WORK ITEM>
All entries should be output exactly as they stand.

MATERIAL SUPPLIED>
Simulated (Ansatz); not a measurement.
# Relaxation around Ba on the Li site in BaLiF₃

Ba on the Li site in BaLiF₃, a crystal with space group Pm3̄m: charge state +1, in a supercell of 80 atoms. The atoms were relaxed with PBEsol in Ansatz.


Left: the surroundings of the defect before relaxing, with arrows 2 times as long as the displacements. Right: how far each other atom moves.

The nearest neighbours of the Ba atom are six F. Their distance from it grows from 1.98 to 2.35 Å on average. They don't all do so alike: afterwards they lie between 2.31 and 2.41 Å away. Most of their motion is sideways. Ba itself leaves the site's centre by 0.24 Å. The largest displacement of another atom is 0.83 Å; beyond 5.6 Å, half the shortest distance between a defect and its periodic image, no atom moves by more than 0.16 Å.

YOUR RESPONSE>
Simulated (Ansatz); not a measurement.
# Relaxation around Ba on the Li site in BaLiF₃

Ba on the Li site in BaLiF₃, a crystal with space group Pm3̄m: charge state +1, in a supercell of 80 atoms. The atoms were relaxed with PBEsol in Ansatz.


Left: the surroundings of the defect before relaxing, with arrows 2 times as long as the displacements. Right: how far each other atom moves.

The nearest neighbours of the Ba atom are six F. Their distance from it grows from 1.98 to 2.35 Å on average. They don't all do so alike: afterwards they lie between 2.31 and 2.41 Å away. Most of their motion is sideways. Ba itself leaves the site's centre by 0.24 Å. The largest displacement of another atom is 0.83 Å; beyond 5.6 Å, half the shortest distance between a defect and its periodic image, no atom moves by more than 0.16 Å.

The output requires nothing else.